> _ACTIVITY_
Each line of the entries, from the first to the line containing "The structure of", is to be transcribed exactly as it stands; include no other lines.

======== RECORDED INFORMATION

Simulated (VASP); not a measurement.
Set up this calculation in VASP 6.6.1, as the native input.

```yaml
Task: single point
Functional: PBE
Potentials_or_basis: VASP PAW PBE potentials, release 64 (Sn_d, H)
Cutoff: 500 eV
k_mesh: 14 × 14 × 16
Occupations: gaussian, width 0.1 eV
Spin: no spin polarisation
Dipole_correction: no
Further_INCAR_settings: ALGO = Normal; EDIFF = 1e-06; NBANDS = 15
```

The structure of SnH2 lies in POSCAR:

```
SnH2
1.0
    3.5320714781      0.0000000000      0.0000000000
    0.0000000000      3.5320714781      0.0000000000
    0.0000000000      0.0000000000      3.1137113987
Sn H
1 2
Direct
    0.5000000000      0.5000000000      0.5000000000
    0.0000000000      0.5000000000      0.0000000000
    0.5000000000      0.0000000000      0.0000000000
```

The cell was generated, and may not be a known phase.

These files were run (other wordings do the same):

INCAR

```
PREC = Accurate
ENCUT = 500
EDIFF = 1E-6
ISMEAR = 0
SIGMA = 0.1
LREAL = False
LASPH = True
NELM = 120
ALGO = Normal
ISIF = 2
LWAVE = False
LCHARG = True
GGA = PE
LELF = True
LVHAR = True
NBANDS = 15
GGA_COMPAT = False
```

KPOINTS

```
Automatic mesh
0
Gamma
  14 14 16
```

================

> _WORKED SOLUTION_
Simulated (VASP); not a measurement.
Set up this calculation in VASP 6.6.1, as the native input.

```yaml
Task: single point
Functional: PBE
Potentials_or_basis: VASP PAW PBE potentials, release 64 (Sn_d, H)
Cutoff: 500 eV
k_mesh: 14 × 14 × 16
Occupations: gaussian, width 0.1 eV
Spin: no spin polarisation
Dipole_correction: no
Further_INCAR_settings: ALGO = Normal; EDIFF = 1e-06; NBANDS = 15
```

The structure of SnH2 lies in POSCAR:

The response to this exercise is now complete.